**WORK INSTRUCTION**
Repeat the listing below in full, exactly as it stands.

── MATERIAL SHOWN ──

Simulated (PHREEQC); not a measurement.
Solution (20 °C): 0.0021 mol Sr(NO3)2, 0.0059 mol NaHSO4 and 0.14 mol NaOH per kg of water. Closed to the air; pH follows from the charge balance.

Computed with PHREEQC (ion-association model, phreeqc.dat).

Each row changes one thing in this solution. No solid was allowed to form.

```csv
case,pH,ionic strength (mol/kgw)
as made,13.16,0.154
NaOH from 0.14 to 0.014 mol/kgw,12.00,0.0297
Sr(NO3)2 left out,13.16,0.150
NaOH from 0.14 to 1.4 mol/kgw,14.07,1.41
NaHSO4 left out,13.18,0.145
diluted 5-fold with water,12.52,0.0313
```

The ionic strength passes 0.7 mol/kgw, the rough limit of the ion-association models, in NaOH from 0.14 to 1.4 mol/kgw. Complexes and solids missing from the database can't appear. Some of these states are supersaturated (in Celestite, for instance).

───

**EXERCISE RESPONSE**
Simulated (PHREEQC); not a measurement.
Solution (20 °C): 0.0021 mol Sr(NO3)2, 0.0059 mol NaHSO4 and 0.14 mol NaOH per kg of water. Closed to the air; pH follows from the charge balance.

Computed with PHREEQC (ion-association model, phreeqc.dat).

Each row changes one thing in this solution. No solid was allowed to form.

```csv
case,pH,ionic strength (mol/kgw)
as made,13.16,0.154
NaOH from 0.14 to 0.014 mol/kgw,12.00,0.0297
Sr(NO3)2 left out,13.16,0.150
NaOH from 0.14 to 1.4 mol/kgw,14.07,1.41
NaHSO4 left out,13.18,0.145
diluted 5-fold with water,12.52,0.0313
```

The ionic strength passes 0.7 mol/kgw, the rough limit of the ion-association models, in NaOH from 0.14 to 1.4 mol/kgw. Complexes and solids missing from the database can't appear. Some of these states are supersaturated (in Celestite, for instance).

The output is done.